Could you write the entries out again, exactly as they appear?

### Excerpted data:
● ● ● ● ●
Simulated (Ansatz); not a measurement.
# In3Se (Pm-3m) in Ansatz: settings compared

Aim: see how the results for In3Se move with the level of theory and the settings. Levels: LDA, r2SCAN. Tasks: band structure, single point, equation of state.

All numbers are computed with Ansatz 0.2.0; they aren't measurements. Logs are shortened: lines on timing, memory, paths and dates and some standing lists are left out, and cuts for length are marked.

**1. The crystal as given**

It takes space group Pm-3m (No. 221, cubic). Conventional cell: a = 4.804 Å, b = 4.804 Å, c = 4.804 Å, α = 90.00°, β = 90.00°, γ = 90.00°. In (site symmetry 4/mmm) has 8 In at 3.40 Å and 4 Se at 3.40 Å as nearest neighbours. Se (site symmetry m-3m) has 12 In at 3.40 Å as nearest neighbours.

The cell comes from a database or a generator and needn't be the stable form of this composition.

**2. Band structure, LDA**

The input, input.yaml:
● ● ● ● ●

### Written response:
Simulated (Ansatz); not a measurement.
# In3Se (Pm-3m) in Ansatz: settings compared

Aim: see how the results for In3Se move with the level of theory and the settings. Levels: LDA, r2SCAN. Tasks: band structure, single point, equation of state.

All numbers are computed with Ansatz 0.2.0; they aren't measurements. Logs are shortened: lines on timing, memory, paths and dates and some standing lists are left out, and cuts for length are marked.

**1. The crystal as given**

It takes space group Pm-3m (No. 221, cubic). Conventional cell: a = 4.804 Å, b = 4.804 Å, c = 4.804 Å, α = 90.00°, β = 90.00°, γ = 90.00°. In (site symmetry 4/mmm) has 8 In at 3.40 Å and 4 Se at 3.40 Å as nearest neighbours. Se (site symmetry m-3m) has 12 In at 3.40 Å as nearest neighbours.

The cell comes from a database or a generator and needn't be the stable form of this composition.

**2. Band structure, LDA**

The input, input.yaml:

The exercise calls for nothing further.